SUPPLIED RECORDS below:

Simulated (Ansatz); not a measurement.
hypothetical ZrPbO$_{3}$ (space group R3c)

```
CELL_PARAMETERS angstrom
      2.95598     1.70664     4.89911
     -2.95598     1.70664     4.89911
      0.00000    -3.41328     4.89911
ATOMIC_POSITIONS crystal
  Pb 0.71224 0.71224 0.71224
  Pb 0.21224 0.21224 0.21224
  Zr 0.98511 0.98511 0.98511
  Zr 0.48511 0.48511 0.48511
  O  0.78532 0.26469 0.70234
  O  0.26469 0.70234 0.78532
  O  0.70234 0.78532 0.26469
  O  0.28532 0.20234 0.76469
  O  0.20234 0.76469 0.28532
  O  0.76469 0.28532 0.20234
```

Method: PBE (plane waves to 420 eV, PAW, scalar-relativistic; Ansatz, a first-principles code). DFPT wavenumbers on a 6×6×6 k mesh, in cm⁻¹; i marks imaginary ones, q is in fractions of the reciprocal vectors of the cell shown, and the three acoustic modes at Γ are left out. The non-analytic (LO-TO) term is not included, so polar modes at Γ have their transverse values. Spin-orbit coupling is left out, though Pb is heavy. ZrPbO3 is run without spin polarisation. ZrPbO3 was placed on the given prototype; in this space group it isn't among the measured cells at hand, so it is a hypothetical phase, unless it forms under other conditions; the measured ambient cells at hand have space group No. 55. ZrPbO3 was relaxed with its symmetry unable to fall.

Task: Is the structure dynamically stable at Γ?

End of SUPPLIED RECORDS.

• _EXERCISE_
Can you give every line above again, exactly as written?

• _ANSWER AREA_
Simulated (Ansatz); not a measurement.
hypothetical ZrPbO$_{3}$ (space group R3c)

```
CELL_PARAMETERS angstrom
      2.95598     1.70664     4.89911
     -2.95598     1.70664     4.89911
      0.00000    -3.41328     4.89911
ATOMIC_POSITIONS crystal
  Pb 0.71224 0.71224 0.71224
  Pb 0.21224 0.21224 0.21224
  Zr 0.98511 0.98511 0.98511
  Zr 0.48511 0.48511 0.48511
  O  0.78532 0.26469 0.70234
  O  0.26469 0.70234 0.78532
  O  0.70234 0.78532 0.26469
  O  0.28532 0.20234 0.76469
  O  0.20234 0.76469 0.28532
  O  0.76469 0.28532 0.20234
```

Method: PBE (plane waves to 420 eV, PAW, scalar-relativistic; Ansatz, a first-principles code). DFPT wavenumbers on a 6×6×6 k mesh, in cm⁻¹; i marks imaginary ones, q is in fractions of the reciprocal vectors of the cell shown, and the three acoustic modes at Γ are left out. The non-analytic (LO-TO) term is not included, so polar modes at Γ have their transverse values. Spin-orbit coupling is left out, though Pb is heavy. ZrPbO3 is run without spin polarisation. ZrPbO3 was placed on the given prototype; in this space group it isn't among the measured cells at hand, so it is a hypothetical phase, unless it forms under other conditions; the measured ambient cells at hand have space group No. 55. ZrPbO3 was relaxed with its symmetry unable to fall.

Task: Is the structure dynamically stable at Γ?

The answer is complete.